Requirement
When you answer, copy every line of the listing below exactly.

Provided material
§
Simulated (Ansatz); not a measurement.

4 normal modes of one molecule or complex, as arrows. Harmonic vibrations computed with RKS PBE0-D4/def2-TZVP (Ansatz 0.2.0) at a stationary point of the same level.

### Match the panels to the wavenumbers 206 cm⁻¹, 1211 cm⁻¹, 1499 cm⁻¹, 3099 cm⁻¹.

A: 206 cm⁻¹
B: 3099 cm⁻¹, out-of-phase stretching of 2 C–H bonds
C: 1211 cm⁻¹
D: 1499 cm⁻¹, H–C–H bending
§

Answer area
Simulated (Ansatz); not a measurement.

4 normal modes of one molecule or complex, as arrows. Harmonic vibrations computed with RKS PBE0-D4/def2-TZVP (Ansatz 0.2.0) at a stationary point of the same level.

### Match the panels to the wavenumbers 206 cm⁻¹, 1211 cm⁻¹, 1499 cm⁻¹, 3099 cm⁻¹.

A: 206 cm⁻¹
B: 3099 cm⁻¹, out-of-phase stretching of 2 C–H bonds
C: 1211 cm⁻¹
D: 1499 cm⁻¹, H–C–H bending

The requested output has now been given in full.